**Activity**
Below is some data. Retype exactly the lines starting at the one with "Levels at points" and ending at the one with "Run time: 5.6".

START Given records

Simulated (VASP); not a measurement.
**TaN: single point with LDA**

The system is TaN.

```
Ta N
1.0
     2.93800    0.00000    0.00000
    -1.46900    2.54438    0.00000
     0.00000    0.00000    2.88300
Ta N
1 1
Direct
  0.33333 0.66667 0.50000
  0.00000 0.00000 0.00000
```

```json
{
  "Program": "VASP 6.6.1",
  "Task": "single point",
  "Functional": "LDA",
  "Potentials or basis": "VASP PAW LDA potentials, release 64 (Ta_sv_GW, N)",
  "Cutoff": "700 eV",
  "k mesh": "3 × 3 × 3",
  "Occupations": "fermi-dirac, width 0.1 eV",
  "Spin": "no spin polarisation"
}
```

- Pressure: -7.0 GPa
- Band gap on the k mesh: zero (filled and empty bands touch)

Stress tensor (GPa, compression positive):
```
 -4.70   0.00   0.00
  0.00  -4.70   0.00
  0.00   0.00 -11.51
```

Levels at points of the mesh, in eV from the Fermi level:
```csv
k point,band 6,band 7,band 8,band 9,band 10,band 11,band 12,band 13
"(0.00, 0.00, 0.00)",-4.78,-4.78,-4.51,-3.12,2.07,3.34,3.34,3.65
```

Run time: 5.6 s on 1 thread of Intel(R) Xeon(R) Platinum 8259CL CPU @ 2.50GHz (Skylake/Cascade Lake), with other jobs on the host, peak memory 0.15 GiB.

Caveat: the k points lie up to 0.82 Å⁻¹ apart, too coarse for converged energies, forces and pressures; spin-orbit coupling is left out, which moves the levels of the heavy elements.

END Given records

**Worked solution**
Levels at points of the mesh, in eV from the Fermi level:
```csv
k point,band 6,band 7,band 8,band 9,band 10,band 11,band 12,band 13
"(0.00, 0.00, 0.00)",-4.78,-4.78,-4.51,-3.12,2.07,3.34,3.34,3.65
```

Run time: 5.6 s on 1 thread of Intel(R) Xeon(R) Platinum 8259CL CPU @ 2.50GHz (Skylake/Cascade Lake), with other jobs on the host, peak memory 0.15 GiB.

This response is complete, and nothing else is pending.